*** Begin section ***

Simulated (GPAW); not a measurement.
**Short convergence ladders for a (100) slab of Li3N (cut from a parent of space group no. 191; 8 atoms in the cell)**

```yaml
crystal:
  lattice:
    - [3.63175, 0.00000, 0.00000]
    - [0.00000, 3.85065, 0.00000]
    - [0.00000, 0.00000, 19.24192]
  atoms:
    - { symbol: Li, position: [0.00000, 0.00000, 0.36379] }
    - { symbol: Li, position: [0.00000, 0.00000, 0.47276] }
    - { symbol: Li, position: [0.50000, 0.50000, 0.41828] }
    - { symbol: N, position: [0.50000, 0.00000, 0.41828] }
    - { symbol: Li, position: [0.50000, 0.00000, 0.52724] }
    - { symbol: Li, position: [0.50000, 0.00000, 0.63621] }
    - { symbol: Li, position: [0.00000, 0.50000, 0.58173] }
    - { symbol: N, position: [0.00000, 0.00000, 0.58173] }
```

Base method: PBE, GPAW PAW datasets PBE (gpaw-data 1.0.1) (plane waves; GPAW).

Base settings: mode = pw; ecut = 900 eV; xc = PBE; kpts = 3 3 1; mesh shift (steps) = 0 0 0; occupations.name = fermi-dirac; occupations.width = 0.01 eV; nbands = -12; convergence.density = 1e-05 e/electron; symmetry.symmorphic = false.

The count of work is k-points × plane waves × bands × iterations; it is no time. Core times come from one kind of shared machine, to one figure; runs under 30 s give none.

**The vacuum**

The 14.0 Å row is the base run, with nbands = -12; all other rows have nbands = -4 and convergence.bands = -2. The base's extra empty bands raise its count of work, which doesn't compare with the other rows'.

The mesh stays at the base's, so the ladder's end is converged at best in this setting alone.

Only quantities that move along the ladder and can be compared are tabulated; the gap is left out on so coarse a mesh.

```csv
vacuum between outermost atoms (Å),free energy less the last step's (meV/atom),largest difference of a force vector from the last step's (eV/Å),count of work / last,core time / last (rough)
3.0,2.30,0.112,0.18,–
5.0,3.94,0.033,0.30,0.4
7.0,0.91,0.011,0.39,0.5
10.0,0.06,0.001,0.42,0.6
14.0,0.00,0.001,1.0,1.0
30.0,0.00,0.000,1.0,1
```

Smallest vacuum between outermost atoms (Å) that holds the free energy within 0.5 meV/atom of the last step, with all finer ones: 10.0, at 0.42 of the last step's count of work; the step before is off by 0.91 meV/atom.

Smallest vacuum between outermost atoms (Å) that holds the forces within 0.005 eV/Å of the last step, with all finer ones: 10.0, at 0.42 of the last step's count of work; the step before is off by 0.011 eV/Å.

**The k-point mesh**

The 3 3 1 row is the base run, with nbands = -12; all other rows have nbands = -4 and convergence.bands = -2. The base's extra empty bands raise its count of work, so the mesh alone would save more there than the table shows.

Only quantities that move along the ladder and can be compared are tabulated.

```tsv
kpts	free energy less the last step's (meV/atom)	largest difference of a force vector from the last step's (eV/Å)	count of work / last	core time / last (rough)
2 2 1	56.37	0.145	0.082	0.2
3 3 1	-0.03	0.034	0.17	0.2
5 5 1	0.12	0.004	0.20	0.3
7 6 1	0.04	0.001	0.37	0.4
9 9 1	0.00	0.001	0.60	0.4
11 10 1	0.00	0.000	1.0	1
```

*** End section ***

— EXERCISE —
Please retype the data exactly as it stands, from its first line down to the line that contains "Base method: PBE, GPAW", then stop.

— EXPECTED ANSWER —
Simulated (GPAW); not a measurement.
**Short convergence ladders for a (100) slab of Li3N (cut from a parent of space group no. 191; 8 atoms in the cell)**

```yaml
crystal:
  lattice:
    - [3.63175, 0.00000, 0.00000]
    - [0.00000, 3.85065, 0.00000]
    - [0.00000, 0.00000, 19.24192]
  atoms:
    - { symbol: Li, position: [0.00000, 0.00000, 0.36379] }
    - { symbol: Li, position: [0.00000, 0.00000, 0.47276] }
    - { symbol: Li, position: [0.50000, 0.50000, 0.41828] }
    - { symbol: N, position: [0.50000, 0.00000, 0.41828] }
    - { symbol: Li, position: [0.50000, 0.00000, 0.52724] }
    - { symbol: Li, position: [0.50000, 0.00000, 0.63621] }
    - { symbol: Li, position: [0.00000, 0.50000, 0.58173] }
    - { symbol: N, position: [0.00000, 0.00000, 0.58173] }
```

Base method: PBE, GPAW PAW datasets PBE (gpaw-data 1.0.1) (plane waves; GPAW).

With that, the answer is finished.